INFORMATION —
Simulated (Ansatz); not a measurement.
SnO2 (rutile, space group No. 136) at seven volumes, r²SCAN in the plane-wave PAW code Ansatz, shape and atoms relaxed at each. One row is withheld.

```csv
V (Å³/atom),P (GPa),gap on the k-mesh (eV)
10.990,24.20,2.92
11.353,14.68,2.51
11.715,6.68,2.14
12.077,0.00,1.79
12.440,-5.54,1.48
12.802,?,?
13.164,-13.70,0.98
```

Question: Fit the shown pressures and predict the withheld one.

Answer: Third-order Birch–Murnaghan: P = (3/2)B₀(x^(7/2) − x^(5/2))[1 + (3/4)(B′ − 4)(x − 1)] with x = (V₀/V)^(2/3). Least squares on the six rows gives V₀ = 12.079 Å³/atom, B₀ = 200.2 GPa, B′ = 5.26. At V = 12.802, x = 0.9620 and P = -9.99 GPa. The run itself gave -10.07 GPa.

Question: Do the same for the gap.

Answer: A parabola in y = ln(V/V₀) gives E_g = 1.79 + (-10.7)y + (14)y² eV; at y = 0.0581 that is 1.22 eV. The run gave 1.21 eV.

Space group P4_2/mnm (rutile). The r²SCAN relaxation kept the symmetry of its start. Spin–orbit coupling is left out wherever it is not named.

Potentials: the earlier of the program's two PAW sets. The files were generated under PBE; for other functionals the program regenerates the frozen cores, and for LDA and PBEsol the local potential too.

BRIEF — Can you repeat, word for word, every line above from the one containing "Answer: A parabola" down to the one containing "Space group P4_2/mnm", including both?

ANSWER BOX —
Answer: A parabola in y = ln(V/V₀) gives E_g = 1.79 + (-10.7)y + (14)y² eV; at y = 0.0581 that is 1.22 eV. The run gave 1.21 eV.

Space group P4_2/mnm (rutile). The r²SCAN relaxation kept the symmetry of its start. Spin–orbit coupling is left out wherever it is not named.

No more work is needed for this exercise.